──────── Data to examine
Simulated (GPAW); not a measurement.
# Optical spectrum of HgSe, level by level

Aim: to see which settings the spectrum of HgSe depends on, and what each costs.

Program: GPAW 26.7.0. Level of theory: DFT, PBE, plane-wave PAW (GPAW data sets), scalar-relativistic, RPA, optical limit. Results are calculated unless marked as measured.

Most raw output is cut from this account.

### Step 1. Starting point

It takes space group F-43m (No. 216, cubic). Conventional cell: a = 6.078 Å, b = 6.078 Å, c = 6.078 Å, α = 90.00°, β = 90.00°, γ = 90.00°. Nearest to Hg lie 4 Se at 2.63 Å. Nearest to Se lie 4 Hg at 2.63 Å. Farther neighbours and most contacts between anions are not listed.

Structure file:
────────────────

Extract the complete data, matching each line exactly.

**Task answer**.
Simulated (GPAW); not a measurement.
# Optical spectrum of HgSe, level by level

Aim: to see which settings the spectrum of HgSe depends on, and what each costs.

Program: GPAW 26.7.0. Level of theory: DFT, PBE, plane-wave PAW (GPAW data sets), scalar-relativistic, RPA, optical limit. Results are calculated unless marked as measured.

Most raw output is cut from this account.

### Step 1. Starting point

It takes space group F-43m (No. 216, cubic). Conventional cell: a = 6.078 Å, b = 6.078 Å, c = 6.078 Å, α = 90.00°, β = 90.00°, γ = 90.00°. Nearest to Hg lie 4 Se at 2.63 Å. Nearest to Se lie 4 Hg at 2.63 Å. Farther neighbours and most contacts between anions are not listed.

Structure file:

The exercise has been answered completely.